** Excerpted data follows **
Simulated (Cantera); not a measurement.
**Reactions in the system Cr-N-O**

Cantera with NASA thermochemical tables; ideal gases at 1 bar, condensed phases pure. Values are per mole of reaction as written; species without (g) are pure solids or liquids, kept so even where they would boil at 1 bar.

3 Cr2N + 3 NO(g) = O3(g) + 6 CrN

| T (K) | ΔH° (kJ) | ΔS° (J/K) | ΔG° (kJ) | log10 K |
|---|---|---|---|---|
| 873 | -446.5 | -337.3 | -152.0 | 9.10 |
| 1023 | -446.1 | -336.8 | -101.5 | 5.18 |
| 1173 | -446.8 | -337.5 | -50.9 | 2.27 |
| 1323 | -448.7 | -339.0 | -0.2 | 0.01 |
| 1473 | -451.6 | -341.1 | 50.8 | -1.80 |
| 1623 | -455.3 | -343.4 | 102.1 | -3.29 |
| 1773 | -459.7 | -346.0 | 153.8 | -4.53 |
** End of Excerpted data **

Brief: Your job is to give the data above again exactly, in full.

Task answer:
Simulated (Cantera); not a measurement.
**Reactions in the system Cr-N-O**

Cantera with NASA thermochemical tables; ideal gases at 1 bar, condensed phases pure. Values are per mole of reaction as written; species without (g) are pure solids or liquids, kept so even where they would boil at 1 bar.

3 Cr2N + 3 NO(g) = O3(g) + 6 CrN

| T (K) | ΔH° (kJ) | ΔS° (J/K) | ΔG° (kJ) | log10 K |
|---|---|---|---|---|
| 873 | -446.5 | -337.3 | -152.0 | 9.10 |
| 1023 | -446.1 | -336.8 | -101.5 | 5.18 |
| 1173 | -446.8 | -337.5 | -50.9 | 2.27 |
| 1323 | -448.7 | -339.0 | -0.2 | 0.01 |
| 1473 | -451.6 | -341.1 | 50.8 | -1.80 |
| 1623 | -455.3 | -343.4 | 102.1 | -3.29 |
| 1773 | -459.7 | -346.0 | 153.8 | -4.53 |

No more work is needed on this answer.